**Work instruction**:
Repeat the records. Match each character exactly.

**Supplied material**:
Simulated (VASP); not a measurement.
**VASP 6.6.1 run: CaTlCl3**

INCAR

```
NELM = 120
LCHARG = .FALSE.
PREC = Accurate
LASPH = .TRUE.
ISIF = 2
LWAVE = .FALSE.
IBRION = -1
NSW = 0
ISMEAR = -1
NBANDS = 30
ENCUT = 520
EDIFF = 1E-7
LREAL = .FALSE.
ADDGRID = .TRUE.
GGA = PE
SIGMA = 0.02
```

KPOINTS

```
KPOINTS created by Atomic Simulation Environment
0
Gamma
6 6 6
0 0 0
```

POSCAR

**Response**:
Simulated (VASP); not a measurement.
**VASP 6.6.1 run: CaTlCl3**

INCAR

```
NELM = 120
LCHARG = .FALSE.
PREC = Accurate
LASPH = .TRUE.
ISIF = 2
LWAVE = .FALSE.
IBRION = -1
NSW = 0
ISMEAR = -1
NBANDS = 30
ENCUT = 520
EDIFF = 1E-7
LREAL = .FALSE.
ADDGRID = .TRUE.
GGA = PE
SIGMA = 0.02
```

KPOINTS

```
KPOINTS created by Atomic Simulation Environment
0
Gamma
6 6 6
0 0 0
```

POSCAR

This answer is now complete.